Action item: Each record below is to be set down again precisely.

Data for review:
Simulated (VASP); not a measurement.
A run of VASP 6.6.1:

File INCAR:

Task output:
Simulated (VASP); not a measurement.
A run of VASP 6.6.1:

File INCAR:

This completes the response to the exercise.